### WORK TASK:
All lines before the one containing "The mesh stays", plus that line itself, are to be printed exactly as they appear below.

### SUPPLIED RECORDS:
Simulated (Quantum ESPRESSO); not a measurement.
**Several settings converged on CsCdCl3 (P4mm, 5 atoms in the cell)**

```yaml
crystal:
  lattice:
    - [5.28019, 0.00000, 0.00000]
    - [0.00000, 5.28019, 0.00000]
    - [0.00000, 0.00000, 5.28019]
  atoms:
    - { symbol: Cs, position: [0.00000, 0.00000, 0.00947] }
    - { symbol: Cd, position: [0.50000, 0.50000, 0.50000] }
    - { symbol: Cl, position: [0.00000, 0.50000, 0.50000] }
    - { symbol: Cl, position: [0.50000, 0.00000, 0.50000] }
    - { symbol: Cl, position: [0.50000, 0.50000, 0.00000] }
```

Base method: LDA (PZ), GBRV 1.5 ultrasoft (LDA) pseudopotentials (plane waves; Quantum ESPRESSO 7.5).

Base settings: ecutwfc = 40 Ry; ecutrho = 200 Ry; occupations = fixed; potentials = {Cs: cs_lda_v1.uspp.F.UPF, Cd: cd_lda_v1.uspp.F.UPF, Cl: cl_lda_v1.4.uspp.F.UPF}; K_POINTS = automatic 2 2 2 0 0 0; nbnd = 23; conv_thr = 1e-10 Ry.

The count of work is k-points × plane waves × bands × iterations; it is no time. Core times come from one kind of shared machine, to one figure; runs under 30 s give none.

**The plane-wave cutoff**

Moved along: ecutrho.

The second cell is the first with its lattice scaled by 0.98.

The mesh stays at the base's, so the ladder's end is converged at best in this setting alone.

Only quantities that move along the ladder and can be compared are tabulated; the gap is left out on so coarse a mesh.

### WORKED SOLUTION:
Simulated (Quantum ESPRESSO); not a measurement.
**Several settings converged on CsCdCl3 (P4mm, 5 atoms in the cell)**

```yaml
crystal:
  lattice:
    - [5.28019, 0.00000, 0.00000]
    - [0.00000, 5.28019, 0.00000]
    - [0.00000, 0.00000, 5.28019]
  atoms:
    - { symbol: Cs, position: [0.00000, 0.00000, 0.00947] }
    - { symbol: Cd, position: [0.50000, 0.50000, 0.50000] }
    - { symbol: Cl, position: [0.00000, 0.50000, 0.50000] }
    - { symbol: Cl, position: [0.50000, 0.00000, 0.50000] }
    - { symbol: Cl, position: [0.50000, 0.50000, 0.00000] }
```

Base method: LDA (PZ), GBRV 1.5 ultrasoft (LDA) pseudopotentials (plane waves; Quantum ESPRESSO 7.5).

Base settings: ecutwfc = 40 Ry; ecutrho = 200 Ry; occupations = fixed; potentials = {Cs: cs_lda_v1.uspp.F.UPF, Cd: cd_lda_v1.uspp.F.UPF, Cl: cl_lda_v1.4.uspp.F.UPF}; K_POINTS = automatic 2 2 2 0 0 0; nbnd = 23; conv_thr = 1e-10 Ry.

The count of work is k-points × plane waves × bands × iterations; it is no time. Core times come from one kind of shared machine, to one figure; runs under 30 s give none.

**The plane-wave cutoff**

Moved along: ecutrho.

The second cell is the first with its lattice scaled by 0.98.

The mesh stays at the base's, so the ladder's end is converged at best in this setting alone.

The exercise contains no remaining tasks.